* [Work task] Look through the listing below and write out exactly the lines from the line with "cell | 20 | 28 |" to the line with "Task: What did", both included, and no others.

◆ ◆ ◆

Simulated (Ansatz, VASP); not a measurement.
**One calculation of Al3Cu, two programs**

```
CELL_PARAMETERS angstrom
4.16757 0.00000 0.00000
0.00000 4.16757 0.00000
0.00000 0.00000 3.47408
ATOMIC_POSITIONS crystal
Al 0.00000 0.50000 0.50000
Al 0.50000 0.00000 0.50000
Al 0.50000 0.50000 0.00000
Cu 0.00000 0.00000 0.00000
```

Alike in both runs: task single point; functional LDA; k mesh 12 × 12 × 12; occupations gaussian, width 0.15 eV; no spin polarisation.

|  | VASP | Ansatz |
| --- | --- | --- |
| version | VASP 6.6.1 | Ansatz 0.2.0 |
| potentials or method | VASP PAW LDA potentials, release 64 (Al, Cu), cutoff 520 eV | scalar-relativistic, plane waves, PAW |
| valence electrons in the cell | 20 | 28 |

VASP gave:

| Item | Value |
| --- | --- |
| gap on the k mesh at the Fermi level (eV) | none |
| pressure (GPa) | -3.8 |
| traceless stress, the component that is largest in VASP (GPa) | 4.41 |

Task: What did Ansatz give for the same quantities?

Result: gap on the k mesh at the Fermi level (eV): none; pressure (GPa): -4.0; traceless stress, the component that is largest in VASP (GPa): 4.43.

◆ ◆ ◆

* [Response area]
| valence electrons in the cell | 20 | 28 |

VASP gave:

| Item | Value |
| --- | --- |
| gap on the k mesh at the Fermi level (eV) | none |
| pressure (GPa) | -3.8 |
| traceless stress, the component that is largest in VASP (GPa) | 4.41 |

Task: What did Ansatz give for the same quantities?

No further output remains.